(Work task)
Copy out exactly the lines from the start of the data to the line containing "Question: Order the". Include both.

--- Given data Enclosed Below ---

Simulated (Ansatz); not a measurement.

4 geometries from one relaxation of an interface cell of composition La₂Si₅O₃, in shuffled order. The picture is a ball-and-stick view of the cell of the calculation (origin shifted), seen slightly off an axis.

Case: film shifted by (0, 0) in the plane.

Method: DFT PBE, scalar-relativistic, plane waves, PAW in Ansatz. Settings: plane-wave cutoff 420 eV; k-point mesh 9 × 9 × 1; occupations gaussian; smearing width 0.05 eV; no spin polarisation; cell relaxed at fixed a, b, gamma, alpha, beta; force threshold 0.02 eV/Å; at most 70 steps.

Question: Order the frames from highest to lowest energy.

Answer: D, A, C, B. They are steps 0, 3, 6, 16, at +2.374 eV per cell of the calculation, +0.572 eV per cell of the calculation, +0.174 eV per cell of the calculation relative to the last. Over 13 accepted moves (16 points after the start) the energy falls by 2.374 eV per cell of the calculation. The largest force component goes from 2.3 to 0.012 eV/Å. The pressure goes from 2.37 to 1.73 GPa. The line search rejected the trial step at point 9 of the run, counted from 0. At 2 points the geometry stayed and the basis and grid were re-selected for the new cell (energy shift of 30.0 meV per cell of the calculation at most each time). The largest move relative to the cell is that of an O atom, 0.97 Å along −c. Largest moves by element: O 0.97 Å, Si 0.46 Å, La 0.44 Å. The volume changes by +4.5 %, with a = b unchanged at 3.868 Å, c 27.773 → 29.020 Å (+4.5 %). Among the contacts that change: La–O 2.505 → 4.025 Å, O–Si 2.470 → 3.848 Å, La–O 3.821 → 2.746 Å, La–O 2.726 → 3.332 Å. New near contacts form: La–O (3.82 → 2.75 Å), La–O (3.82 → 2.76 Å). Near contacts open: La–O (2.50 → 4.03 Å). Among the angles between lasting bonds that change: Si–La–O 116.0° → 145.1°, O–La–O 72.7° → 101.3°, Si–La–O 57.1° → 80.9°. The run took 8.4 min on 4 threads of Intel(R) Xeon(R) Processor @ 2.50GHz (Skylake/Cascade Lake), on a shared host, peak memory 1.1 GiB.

--- End of Enclosed Given data ---

(Written answer)
Simulated (Ansatz); not a measurement.

4 geometries from one relaxation of an interface cell of composition La₂Si₅O₃, in shuffled order. The picture is a ball-and-stick view of the cell of the calculation (origin shifted), seen slightly off an axis.

Case: film shifted by (0, 0) in the plane.

Method: DFT PBE, scalar-relativistic, plane waves, PAW in Ansatz. Settings: plane-wave cutoff 420 eV; k-point mesh 9 × 9 × 1; occupations gaussian; smearing width 0.05 eV; no spin polarisation; cell relaxed at fixed a, b, gamma, alpha, beta; force threshold 0.02 eV/Å; at most 70 steps.

Question: Order the frames from highest to lowest energy.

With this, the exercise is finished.